[INFORMATION PROVIDED]

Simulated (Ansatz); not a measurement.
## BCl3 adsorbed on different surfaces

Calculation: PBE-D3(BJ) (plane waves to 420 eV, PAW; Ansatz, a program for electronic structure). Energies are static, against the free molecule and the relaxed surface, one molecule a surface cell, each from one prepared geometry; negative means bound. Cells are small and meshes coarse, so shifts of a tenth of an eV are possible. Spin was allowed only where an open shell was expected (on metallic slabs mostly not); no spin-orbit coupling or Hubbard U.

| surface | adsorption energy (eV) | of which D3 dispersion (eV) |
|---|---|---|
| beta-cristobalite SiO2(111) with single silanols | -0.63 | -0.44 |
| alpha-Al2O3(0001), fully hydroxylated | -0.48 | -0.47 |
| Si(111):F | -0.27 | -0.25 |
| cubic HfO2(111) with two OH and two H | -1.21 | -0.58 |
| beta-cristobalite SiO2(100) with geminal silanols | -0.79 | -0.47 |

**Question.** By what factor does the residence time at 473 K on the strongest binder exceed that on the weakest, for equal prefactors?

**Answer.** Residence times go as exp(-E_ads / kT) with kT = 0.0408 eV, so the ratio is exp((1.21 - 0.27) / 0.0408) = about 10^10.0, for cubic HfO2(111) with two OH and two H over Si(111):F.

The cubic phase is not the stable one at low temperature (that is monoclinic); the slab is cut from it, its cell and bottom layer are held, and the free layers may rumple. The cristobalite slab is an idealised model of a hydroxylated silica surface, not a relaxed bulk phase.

[/INFORMATION PROVIDED]

**WORK INSTRUCTION:**
Word for word, output the lines of the data from its first line through the line where "H over Si(111):F." appears, and stop there.

**SOLUTION:**
Simulated (Ansatz); not a measurement.
## BCl3 adsorbed on different surfaces

Calculation: PBE-D3(BJ) (plane waves to 420 eV, PAW; Ansatz, a program for electronic structure). Energies are static, against the free molecule and the relaxed surface, one molecule a surface cell, each from one prepared geometry; negative means bound. Cells are small and meshes coarse, so shifts of a tenth of an eV are possible. Spin was allowed only where an open shell was expected (on metallic slabs mostly not); no spin-orbit coupling or Hubbard U.

| surface | adsorption energy (eV) | of which D3 dispersion (eV) |
|---|---|---|
| beta-cristobalite SiO2(111) with single silanols | -0.63 | -0.44 |
| alpha-Al2O3(0001), fully hydroxylated | -0.48 | -0.47 |
| Si(111):F | -0.27 | -0.25 |
| cubic HfO2(111) with two OH and two H | -1.21 | -0.58 |
| beta-cristobalite SiO2(100) with geminal silanols | -0.79 | -0.47 |

**Question.** By what factor does the residence time at 473 K on the strongest binder exceed that on the weakest, for equal prefactors?

**Answer.** Residence times go as exp(-E_ads / kT) with kT = 0.0408 eV, so the ratio is exp((1.21 - 0.27) / 0.0408) = about 10^10.0, for cubic HfO2(111) with two OH and two H over Si(111):F.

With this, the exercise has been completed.